[Start of section]

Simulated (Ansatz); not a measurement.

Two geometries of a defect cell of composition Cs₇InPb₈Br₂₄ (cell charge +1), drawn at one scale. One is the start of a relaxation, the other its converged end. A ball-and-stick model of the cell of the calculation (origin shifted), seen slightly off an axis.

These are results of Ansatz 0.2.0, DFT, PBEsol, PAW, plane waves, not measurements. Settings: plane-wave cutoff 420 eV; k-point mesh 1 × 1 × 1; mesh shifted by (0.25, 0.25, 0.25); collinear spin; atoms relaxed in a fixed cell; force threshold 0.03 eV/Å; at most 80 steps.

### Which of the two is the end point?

[End of section]

ACTION ITEM »
Go through the records above and repeat each one exactly.

REPLY »
Simulated (Ansatz); not a measurement.

Two geometries of a defect cell of composition Cs₇InPb₈Br₂₄ (cell charge +1), drawn at one scale. One is the start of a relaxation, the other its converged end. A ball-and-stick model of the cell of the calculation (origin shifted), seen slightly off an axis.

These are results of Ansatz 0.2.0, DFT, PBEsol, PAW, plane waves, not measurements. Settings: plane-wave cutoff 420 eV; k-point mesh 1 × 1 × 1; mesh shifted by (0.25, 0.25, 0.25); collinear spin; atoms relaxed in a fixed cell; force threshold 0.03 eV/Å; at most 80 steps.

### Which of the two is the end point?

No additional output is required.